● **Entries supplied**
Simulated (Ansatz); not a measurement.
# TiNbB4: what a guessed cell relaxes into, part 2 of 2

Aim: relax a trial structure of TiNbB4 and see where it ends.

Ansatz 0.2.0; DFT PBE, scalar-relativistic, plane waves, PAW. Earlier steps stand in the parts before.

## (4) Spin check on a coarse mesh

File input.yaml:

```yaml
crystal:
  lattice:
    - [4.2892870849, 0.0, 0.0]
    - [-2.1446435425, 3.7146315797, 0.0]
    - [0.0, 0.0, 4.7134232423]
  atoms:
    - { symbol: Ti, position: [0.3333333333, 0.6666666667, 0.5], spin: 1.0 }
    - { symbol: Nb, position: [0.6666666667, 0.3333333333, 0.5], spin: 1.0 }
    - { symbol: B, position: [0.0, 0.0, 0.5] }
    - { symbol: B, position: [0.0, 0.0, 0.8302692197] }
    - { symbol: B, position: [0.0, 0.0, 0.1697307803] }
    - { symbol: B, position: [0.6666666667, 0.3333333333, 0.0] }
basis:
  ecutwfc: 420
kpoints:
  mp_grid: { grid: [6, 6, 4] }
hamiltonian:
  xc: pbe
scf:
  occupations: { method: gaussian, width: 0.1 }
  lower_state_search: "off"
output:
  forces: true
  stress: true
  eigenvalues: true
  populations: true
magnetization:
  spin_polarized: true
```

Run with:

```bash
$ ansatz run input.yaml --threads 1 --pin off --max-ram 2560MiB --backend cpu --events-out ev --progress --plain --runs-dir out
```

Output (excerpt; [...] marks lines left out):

● **Activity**
The expected output is the exact run of lines from the start of the entries through the line with "Ansatz 0.2.0; DFT", inclusive.

● **Exercise answer**
Simulated (Ansatz); not a measurement.
# TiNbB4: what a guessed cell relaxes into, part 2 of 2

Aim: relax a trial structure of TiNbB4 and see where it ends.

Ansatz 0.2.0; DFT PBE, scalar-relativistic, plane waves, PAW. Earlier steps stand in the parts before.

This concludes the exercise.